═════ Information
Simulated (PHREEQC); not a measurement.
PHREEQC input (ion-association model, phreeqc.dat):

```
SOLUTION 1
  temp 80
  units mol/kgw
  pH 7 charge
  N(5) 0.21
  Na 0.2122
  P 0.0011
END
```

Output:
══════════

### Requirement
All of the records above are to be set down again exactly.

### Answer box
Simulated (PHREEQC); not a measurement.
PHREEQC input (ion-association model, phreeqc.dat):

```
SOLUTION 1
  temp 80
  units mol/kgw
  pH 7 charge
  N(5) 0.21
  Na 0.2122
  P 0.0011
END
```

Output:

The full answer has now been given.